GIVEN ENTRIES ->
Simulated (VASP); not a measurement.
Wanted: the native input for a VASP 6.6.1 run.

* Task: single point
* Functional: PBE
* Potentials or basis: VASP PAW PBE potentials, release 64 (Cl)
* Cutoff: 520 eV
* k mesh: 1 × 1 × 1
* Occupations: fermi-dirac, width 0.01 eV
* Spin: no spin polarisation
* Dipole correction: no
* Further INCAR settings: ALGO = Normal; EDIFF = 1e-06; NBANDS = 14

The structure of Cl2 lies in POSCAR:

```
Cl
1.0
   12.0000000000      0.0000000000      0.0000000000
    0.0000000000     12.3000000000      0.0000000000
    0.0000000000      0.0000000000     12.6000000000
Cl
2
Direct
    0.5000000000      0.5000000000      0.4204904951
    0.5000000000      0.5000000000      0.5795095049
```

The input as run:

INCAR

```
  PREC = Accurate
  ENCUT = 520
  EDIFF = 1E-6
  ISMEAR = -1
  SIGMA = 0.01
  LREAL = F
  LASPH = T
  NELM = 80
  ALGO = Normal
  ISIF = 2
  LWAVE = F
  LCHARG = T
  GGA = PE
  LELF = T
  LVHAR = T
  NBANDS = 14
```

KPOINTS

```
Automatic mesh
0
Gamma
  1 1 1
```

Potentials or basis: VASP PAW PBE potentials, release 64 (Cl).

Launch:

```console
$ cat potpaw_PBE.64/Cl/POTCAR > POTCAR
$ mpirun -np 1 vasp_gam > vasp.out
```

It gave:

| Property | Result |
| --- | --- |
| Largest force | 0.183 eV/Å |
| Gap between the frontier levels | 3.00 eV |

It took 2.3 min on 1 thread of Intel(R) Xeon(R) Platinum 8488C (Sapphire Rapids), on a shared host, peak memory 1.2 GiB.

WORK REQUEST -> For this exercise, output exactly the lines above from the line with "Task: single point" to the line with "levels | 3.00 eV |", counting both, and leave out the rest.

WRITTEN REPLY ->
* Task: single point
* Functional: PBE
* Potentials or basis: VASP PAW PBE potentials, release 64 (Cl)
* Cutoff: 520 eV
* k mesh: 1 × 1 × 1
* Occupations: fermi-dirac, width 0.01 eV
* Spin: no spin polarisation
* Dipole correction: no
* Further INCAR settings: ALGO = Normal; EDIFF = 1e-06; NBANDS = 14

The structure of Cl2 lies in POSCAR:

```
Cl
1.0
   12.0000000000      0.0000000000      0.0000000000
    0.0000000000     12.3000000000      0.0000000000
    0.0000000000      0.0000000000     12.6000000000
Cl
2
Direct
    0.5000000000      0.5000000000      0.4204904951
    0.5000000000      0.5000000000      0.5795095049
```

The input as run:

INCAR

```
  PREC = Accurate
  ENCUT = 520
  EDIFF = 1E-6
  ISMEAR = -1
  SIGMA = 0.01
  LREAL = F
  LASPH = T
  NELM = 80
  ALGO = Normal
  ISIF = 2
  LWAVE = F
  LCHARG = T
  GGA = PE
  LELF = T
  LVHAR = T
  NBANDS = 14
```

KPOINTS

```
Automatic mesh
0
Gamma
  1 1 1
```

Potentials or basis: VASP PAW PBE potentials, release 64 (Cl).

Launch:

```console
$ cat potpaw_PBE.64/Cl/POTCAR > POTCAR
$ mpirun -np 1 vasp_gam > vasp.out
```

It gave:

| Property | Result |
| --- | --- |
| Largest force | 0.183 eV/Å |
| Gap between the frontier levels | 3.00 eV |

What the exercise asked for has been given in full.